§ **Required action**:
Would you print out every entry exactly as given?

§ **Dataset entries**:
# # # # #
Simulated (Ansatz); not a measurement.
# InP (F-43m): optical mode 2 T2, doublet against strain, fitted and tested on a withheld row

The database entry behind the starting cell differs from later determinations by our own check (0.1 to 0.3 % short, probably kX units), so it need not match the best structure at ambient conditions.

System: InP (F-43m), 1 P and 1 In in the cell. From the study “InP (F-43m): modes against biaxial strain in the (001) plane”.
# # # # #

§ **Response area**:
Simulated (Ansatz); not a measurement.
# InP (F-43m): optical mode 2 T2, doublet against strain, fitted and tested on a withheld row

The database entry behind the starting cell differs from later determinations by our own check (0.1 to 0.3 % short, probably kX units), so it need not match the best structure at ambient conditions.

System: InP (F-43m), 1 P and 1 In in the cell. From the study “InP (F-43m): modes against biaxial strain in the (001) plane”.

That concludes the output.